● **Source information**:
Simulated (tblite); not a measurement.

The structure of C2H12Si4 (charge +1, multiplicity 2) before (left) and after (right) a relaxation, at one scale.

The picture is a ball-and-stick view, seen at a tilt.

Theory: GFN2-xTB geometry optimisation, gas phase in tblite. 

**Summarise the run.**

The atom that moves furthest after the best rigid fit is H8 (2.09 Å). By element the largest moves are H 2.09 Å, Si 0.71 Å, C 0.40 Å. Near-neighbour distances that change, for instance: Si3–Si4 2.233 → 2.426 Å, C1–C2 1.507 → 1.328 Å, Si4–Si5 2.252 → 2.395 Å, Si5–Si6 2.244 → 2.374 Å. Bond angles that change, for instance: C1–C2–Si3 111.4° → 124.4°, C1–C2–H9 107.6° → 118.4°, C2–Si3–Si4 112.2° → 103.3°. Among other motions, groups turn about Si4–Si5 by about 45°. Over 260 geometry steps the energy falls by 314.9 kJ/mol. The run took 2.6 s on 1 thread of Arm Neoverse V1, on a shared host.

● **Work task**:
With the line containing "The picture is" as the last one, please set down exactly the lines of the records above from their very first line, and nothing more.

● **Response**:
Simulated (tblite); not a measurement.

The structure of C2H12Si4 (charge +1, multiplicity 2) before (left) and after (right) a relaxation, at one scale.

The picture is a ball-and-stick view, seen at a tilt.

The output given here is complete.